++++++
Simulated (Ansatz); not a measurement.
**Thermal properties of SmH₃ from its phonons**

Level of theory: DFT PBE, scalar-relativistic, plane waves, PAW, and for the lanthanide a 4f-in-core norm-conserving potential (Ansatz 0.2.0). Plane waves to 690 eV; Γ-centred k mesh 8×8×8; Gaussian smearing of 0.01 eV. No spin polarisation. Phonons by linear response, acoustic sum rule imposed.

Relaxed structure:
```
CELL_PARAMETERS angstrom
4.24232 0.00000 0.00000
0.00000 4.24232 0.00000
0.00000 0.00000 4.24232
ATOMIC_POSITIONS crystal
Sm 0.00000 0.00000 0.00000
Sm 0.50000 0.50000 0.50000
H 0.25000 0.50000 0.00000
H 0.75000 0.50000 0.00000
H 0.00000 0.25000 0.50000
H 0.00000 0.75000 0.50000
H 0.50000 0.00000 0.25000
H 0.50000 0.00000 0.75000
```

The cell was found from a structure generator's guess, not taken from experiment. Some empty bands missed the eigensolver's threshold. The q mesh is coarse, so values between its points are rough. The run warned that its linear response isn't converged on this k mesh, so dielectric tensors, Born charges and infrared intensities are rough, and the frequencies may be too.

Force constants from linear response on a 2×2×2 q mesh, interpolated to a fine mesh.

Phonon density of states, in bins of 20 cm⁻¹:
++++++

■ EXERCISE ■
Give only the lines from the one holding "from its phonons**" through the one holding "Level of theory: DFT", each restated exactly as it appears above.

■ TASK RESULT ■
**Thermal properties of SmH₃ from its phonons**

Level of theory: DFT PBE, scalar-relativistic, plane waves, PAW, and for the lanthanide a 4f-in-core norm-conserving potential (Ansatz 0.2.0). Plane waves to 690 eV; Γ-centred k mesh 8×8×8; Gaussian smearing of 0.01 eV. No spin polarisation. Phonons by linear response, acoustic sum rule imposed.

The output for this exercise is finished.